Below are several records. Retype exactly those lines running from the one with "# How the lattice of LaIrSi₃ takes up heat" through the one with "LaIrSi₃ in the", end lines included, and no others.

◆ ◆ ◆

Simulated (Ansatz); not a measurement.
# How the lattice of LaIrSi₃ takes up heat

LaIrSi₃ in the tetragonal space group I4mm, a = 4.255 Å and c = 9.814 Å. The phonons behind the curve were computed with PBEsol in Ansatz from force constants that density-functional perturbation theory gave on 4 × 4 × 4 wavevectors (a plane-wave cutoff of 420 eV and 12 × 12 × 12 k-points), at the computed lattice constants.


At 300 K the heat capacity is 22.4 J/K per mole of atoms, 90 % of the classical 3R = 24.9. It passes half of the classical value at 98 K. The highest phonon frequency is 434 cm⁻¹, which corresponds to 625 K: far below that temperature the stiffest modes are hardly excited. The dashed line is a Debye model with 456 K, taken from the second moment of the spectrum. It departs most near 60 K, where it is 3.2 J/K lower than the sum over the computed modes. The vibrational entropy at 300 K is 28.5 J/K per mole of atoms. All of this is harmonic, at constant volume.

◆ ◆ ◆

Response area:
# How the lattice of LaIrSi₃ takes up heat

LaIrSi₃ in the tetragonal space group I4mm, a = 4.255 Å and c = 9.814 Å. The phonons behind the curve were computed with PBEsol in Ansatz from force constants that density-functional perturbation theory gave on 4 × 4 × 4 wavevectors (a plane-wave cutoff of 420 eV and 12 × 12 × 12 k-points), at the computed lattice constants.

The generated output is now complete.